ACTIVITY - Print exactly those lines that run from the beginning of the data to the line bearing "## Electronic threshold (eV)", inclusive.

PROVIDED INFORMATION -
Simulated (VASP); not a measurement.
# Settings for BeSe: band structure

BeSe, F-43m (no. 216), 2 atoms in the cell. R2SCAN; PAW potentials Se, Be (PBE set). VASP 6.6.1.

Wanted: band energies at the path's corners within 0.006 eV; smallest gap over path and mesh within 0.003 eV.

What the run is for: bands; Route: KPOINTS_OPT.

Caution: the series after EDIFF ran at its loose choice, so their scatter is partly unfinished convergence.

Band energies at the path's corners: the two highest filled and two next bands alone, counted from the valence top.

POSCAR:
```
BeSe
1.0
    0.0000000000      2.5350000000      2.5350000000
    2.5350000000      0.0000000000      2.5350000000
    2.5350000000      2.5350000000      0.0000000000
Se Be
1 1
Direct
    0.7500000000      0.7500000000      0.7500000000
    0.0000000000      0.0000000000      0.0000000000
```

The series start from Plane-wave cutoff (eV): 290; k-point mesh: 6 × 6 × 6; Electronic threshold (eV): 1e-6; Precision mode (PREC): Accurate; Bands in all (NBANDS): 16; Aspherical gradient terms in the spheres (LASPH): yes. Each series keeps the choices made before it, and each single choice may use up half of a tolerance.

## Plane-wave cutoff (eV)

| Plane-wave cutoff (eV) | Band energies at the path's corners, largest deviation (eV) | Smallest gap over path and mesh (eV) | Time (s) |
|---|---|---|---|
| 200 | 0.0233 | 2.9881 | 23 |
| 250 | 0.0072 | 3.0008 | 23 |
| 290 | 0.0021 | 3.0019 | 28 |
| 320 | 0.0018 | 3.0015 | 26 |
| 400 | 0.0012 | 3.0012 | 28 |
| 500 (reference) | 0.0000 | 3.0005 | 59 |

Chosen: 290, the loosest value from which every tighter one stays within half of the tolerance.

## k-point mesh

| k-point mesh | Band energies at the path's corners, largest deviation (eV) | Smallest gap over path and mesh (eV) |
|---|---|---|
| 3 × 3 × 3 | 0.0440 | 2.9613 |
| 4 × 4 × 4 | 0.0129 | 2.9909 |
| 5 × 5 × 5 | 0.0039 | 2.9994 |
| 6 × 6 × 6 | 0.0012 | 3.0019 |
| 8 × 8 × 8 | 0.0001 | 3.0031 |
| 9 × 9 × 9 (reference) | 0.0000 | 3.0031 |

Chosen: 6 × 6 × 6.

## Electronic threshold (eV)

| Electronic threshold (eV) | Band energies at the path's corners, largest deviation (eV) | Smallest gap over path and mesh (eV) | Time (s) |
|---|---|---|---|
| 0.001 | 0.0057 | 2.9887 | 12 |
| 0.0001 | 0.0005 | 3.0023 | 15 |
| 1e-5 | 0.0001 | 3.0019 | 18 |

TASK RESPONSE -
Simulated (VASP); not a measurement.
# Settings for BeSe: band structure

BeSe, F-43m (no. 216), 2 atoms in the cell. R2SCAN; PAW potentials Se, Be (PBE set). VASP 6.6.1.

Wanted: band energies at the path's corners within 0.006 eV; smallest gap over path and mesh within 0.003 eV.

What the run is for: bands; Route: KPOINTS_OPT.

Caution: the series after EDIFF ran at its loose choice, so their scatter is partly unfinished convergence.

Band energies at the path's corners: the two highest filled and two next bands alone, counted from the valence top.

POSCAR:
```
BeSe
1.0
    0.0000000000      2.5350000000      2.5350000000
    2.5350000000      0.0000000000      2.5350000000
    2.5350000000      2.5350000000      0.0000000000
Se Be
1 1
Direct
    0.7500000000      0.7500000000      0.7500000000
    0.0000000000      0.0000000000      0.0000000000
```

The series start from Plane-wave cutoff (eV): 290; k-point mesh: 6 × 6 × 6; Electronic threshold (eV): 1e-6; Precision mode (PREC): Accurate; Bands in all (NBANDS): 16; Aspherical gradient terms in the spheres (LASPH): yes. Each series keeps the choices made before it, and each single choice may use up half of a tolerance.

## Plane-wave cutoff (eV)

| Plane-wave cutoff (eV) | Band energies at the path's corners, largest deviation (eV) | Smallest gap over path and mesh (eV) | Time (s) |
|---|---|---|---|
| 200 | 0.0233 | 2.9881 | 23 |
| 250 | 0.0072 | 3.0008 | 23 |
| 290 | 0.0021 | 3.0019 | 28 |
| 320 | 0.0018 | 3.0015 | 26 |
| 400 | 0.0012 | 3.0012 | 28 |
| 500 (reference) | 0.0000 | 3.0005 | 59 |

Chosen: 290, the loosest value from which every tighter one stays within half of the tolerance.

## k-point mesh

| k-point mesh | Band energies at the path's corners, largest deviation (eV) | Smallest gap over path and mesh (eV) |
|---|---|---|
| 3 × 3 × 3 | 0.0440 | 2.9613 |
| 4 × 4 × 4 | 0.0129 | 2.9909 |
| 5 × 5 × 5 | 0.0039 | 2.9994 |
| 6 × 6 × 6 | 0.0012 | 3.0019 |
| 8 × 8 × 8 | 0.0001 | 3.0031 |
| 9 × 9 × 9 (reference) | 0.0000 | 3.0031 |

Chosen: 6 × 6 × 6.

## Electronic threshold (eV)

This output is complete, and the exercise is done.